-- Study material follows --
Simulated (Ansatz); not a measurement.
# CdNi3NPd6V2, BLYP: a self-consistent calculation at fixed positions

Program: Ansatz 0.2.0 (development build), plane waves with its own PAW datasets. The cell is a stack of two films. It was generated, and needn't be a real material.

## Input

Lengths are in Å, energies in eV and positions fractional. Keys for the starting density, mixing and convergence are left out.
-- Study material concluded --

> **Activity**
Repeat the records, every one of them, without any deviation.

> **Task result**
Simulated (Ansatz); not a measurement.
# CdNi3NPd6V2, BLYP: a self-consistent calculation at fixed positions

Program: Ansatz 0.2.0 (development build), plane waves with its own PAW datasets. The cell is a stack of two films. It was generated, and needn't be a real material.

## Input

Lengths are in Å, energies in eV and positions fractional. Keys for the starting density, mixing and convergence are left out.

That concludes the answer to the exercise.